■ **Work task**
What follows is a set of entries; retype all of them exactly.

■ **The data**
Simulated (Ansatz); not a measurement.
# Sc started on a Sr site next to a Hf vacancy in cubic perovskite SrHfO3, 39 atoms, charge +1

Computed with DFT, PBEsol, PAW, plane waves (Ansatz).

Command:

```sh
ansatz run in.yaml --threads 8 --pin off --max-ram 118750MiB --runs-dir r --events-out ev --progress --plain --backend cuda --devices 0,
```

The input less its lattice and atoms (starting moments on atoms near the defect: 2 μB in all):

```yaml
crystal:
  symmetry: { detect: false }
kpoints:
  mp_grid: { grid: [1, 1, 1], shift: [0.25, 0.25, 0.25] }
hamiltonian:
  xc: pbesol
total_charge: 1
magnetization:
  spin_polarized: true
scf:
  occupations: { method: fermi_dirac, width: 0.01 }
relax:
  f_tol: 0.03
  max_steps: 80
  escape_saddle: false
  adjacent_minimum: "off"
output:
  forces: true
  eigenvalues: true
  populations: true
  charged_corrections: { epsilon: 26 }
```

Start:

■ **Solution**
Simulated (Ansatz); not a measurement.
# Sc started on a Sr site next to a Hf vacancy in cubic perovskite SrHfO3, 39 atoms, charge +1

Computed with DFT, PBEsol, PAW, plane waves (Ansatz).

Command:

```sh
ansatz run in.yaml --threads 8 --pin off --max-ram 118750MiB --runs-dir r --events-out ev --progress --plain --backend cuda --devices 0,
```

The input less its lattice and atoms (starting moments on atoms near the defect: 2 μB in all):

```yaml
crystal:
  symmetry: { detect: false }
kpoints:
  mp_grid: { grid: [1, 1, 1], shift: [0.25, 0.25, 0.25] }
hamiltonian:
  xc: pbesol
total_charge: 1
magnetization:
  spin_polarized: true
scf:
  occupations: { method: fermi_dirac, width: 0.01 }
relax:
  f_tol: 0.03
  max_steps: 80
  escape_saddle: false
  adjacent_minimum: "off"
output:
  forces: true
  eigenvalues: true
  populations: true
  charged_corrections: { epsilon: 26 }
```

Start:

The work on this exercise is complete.